REQUIRED ACTION ->
Your task is to repeat the entries exactly from their first line through the line with "the work starts**", and to stop there.

MATERIAL PROVIDED ->
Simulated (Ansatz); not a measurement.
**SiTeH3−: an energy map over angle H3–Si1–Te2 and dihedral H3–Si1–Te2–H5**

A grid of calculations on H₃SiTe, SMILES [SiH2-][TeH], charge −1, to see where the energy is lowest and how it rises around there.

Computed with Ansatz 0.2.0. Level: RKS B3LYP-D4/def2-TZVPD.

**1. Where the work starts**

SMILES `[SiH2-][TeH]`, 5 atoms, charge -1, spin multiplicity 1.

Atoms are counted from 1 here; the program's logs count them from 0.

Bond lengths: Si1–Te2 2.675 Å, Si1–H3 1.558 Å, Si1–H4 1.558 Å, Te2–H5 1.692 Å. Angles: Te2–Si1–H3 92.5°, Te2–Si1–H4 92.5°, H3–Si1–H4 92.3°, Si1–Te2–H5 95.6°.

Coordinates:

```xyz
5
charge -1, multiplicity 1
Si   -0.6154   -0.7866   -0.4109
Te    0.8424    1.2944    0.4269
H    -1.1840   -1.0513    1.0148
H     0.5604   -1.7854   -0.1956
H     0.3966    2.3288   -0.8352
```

EXPECTED ANSWER ->
Simulated (Ansatz); not a measurement.
**SiTeH3−: an energy map over angle H3–Si1–Te2 and dihedral H3–Si1–Te2–H5**

A grid of calculations on H₃SiTe, SMILES [SiH2-][TeH], charge −1, to see where the energy is lowest and how it rises around there.

Computed with Ansatz 0.2.0. Level: RKS B3LYP-D4/def2-TZVPD.

**1. Where the work starts**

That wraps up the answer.